Given entries
##############################
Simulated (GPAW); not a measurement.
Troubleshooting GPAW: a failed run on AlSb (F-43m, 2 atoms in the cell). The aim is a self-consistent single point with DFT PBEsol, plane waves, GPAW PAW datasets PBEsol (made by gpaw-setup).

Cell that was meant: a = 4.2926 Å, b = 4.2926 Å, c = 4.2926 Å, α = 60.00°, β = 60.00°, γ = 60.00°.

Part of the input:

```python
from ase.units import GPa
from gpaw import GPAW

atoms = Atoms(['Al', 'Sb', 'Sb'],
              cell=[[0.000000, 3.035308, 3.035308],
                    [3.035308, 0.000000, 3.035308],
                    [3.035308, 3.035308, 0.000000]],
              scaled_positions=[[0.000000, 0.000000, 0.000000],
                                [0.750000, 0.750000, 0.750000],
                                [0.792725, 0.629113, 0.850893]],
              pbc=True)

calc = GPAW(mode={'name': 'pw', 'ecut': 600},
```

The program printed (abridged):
##############################

Work request
Give back, verbatim, the lines from the top of the entries above through the line containing "Troubleshooting GPAW: a".

Answer space
Simulated (GPAW); not a measurement.
Troubleshooting GPAW: a failed run on AlSb (F-43m, 2 atoms in the cell). The aim is a self-consistent single point with DFT PBEsol, plane waves, GPAW PAW datasets PBEsol (made by gpaw-setup).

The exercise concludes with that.